--- ASSIGNMENT ---
After reading the entries below, copy word for word the lines from the first through the line containing "### Step 2.", and stop there.

>>>>>

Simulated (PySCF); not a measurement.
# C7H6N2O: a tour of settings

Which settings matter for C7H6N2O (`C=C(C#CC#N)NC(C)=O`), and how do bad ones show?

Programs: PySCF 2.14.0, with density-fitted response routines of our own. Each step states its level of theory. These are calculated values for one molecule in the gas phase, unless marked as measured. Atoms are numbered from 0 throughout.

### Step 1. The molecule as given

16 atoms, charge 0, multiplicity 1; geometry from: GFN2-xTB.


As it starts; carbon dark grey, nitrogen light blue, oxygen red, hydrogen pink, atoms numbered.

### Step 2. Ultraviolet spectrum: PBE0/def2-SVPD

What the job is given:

<<<<<

--- TASK SOLUTION ---
Simulated (PySCF); not a measurement.
# C7H6N2O: a tour of settings

Which settings matter for C7H6N2O (`C=C(C#CC#N)NC(C)=O`), and how do bad ones show?

Programs: PySCF 2.14.0, with density-fitted response routines of our own. Each step states its level of theory. These are calculated values for one molecule in the gas phase, unless marked as measured. Atoms are numbered from 0 throughout.

### Step 1. The molecule as given

16 atoms, charge 0, multiplicity 1; geometry from: GFN2-xTB.


As it starts; carbon dark grey, nitrogen light blue, oxygen red, hydrogen pink, atoms numbered.

### Step 2. Ultraviolet spectrum: PBE0/def2-SVPD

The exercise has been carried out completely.